*** Opening Entries shown ***

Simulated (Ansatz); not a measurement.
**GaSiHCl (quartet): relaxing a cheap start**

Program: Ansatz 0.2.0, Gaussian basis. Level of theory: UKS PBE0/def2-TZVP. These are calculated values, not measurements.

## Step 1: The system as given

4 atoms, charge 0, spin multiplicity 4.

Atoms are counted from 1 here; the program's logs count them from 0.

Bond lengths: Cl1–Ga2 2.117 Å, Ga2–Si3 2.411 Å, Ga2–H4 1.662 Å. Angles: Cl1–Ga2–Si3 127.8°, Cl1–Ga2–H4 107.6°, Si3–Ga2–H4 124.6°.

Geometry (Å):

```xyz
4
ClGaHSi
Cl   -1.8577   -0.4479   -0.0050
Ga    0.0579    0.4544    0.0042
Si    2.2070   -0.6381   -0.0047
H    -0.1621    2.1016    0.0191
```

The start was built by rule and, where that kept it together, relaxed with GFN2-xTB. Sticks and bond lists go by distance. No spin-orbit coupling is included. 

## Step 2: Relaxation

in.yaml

*** Closing Entries shown ***

= Work item =
Look above for the line holding "## Step 1: The system as given". Print it and every line after it, exactly, through the line holding "## Step 2: Relaxation".

= Written answer =
## Step 1: The system as given

4 atoms, charge 0, spin multiplicity 4.

Atoms are counted from 1 here; the program's logs count them from 0.

Bond lengths: Cl1–Ga2 2.117 Å, Ga2–Si3 2.411 Å, Ga2–H4 1.662 Å. Angles: Cl1–Ga2–Si3 127.8°, Cl1–Ga2–H4 107.6°, Si3–Ga2–H4 124.6°.

Geometry (Å):

```xyz
4
ClGaHSi
Cl   -1.8577   -0.4479   -0.0050
Ga    0.0579    0.4544    0.0042
Si    2.2070   -0.6381   -0.0047
H    -0.1621    2.1016    0.0191
```

The start was built by rule and, where that kept it together, relaxed with GFN2-xTB. Sticks and bond lists go by distance. No spin-orbit coupling is included. 

## Step 2: Relaxation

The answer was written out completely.